Work request:
Using the data below, output the first line and every line after it up to and including the line containing "- method: ONCV", exactly as written and with nothing added.

━━━━━━

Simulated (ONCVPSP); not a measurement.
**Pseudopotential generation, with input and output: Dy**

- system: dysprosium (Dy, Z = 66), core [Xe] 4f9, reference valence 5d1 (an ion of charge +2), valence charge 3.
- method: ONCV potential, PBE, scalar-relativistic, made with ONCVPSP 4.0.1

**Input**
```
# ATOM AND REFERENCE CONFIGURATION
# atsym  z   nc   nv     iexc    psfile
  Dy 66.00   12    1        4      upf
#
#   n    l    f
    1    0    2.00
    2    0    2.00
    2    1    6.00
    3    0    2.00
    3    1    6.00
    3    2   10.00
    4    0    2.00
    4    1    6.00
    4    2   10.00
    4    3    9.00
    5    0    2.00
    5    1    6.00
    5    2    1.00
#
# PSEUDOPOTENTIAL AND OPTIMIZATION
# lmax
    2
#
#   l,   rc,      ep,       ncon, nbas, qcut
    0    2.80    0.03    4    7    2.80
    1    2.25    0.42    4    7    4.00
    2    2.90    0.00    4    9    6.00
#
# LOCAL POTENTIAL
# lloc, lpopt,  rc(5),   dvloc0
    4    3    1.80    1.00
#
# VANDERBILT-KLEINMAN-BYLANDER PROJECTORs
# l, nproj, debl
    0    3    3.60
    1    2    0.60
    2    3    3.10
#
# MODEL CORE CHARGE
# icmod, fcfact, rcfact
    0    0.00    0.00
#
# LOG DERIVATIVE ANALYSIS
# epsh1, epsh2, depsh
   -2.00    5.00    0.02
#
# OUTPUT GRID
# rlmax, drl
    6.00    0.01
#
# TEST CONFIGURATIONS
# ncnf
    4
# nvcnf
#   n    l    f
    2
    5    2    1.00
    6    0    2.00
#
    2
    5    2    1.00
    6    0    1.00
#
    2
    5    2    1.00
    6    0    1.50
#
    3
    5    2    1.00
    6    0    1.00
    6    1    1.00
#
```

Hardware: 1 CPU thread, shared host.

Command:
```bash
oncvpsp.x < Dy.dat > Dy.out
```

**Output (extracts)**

━━━━━━

Response box:
Simulated (ONCVPSP); not a measurement.
**Pseudopotential generation, with input and output: Dy**

- system: dysprosium (Dy, Z = 66), core [Xe] 4f9, reference valence 5d1 (an ion of charge +2), valence charge 3.
- method: ONCV potential, PBE, scalar-relativistic, made with ONCVPSP 4.0.1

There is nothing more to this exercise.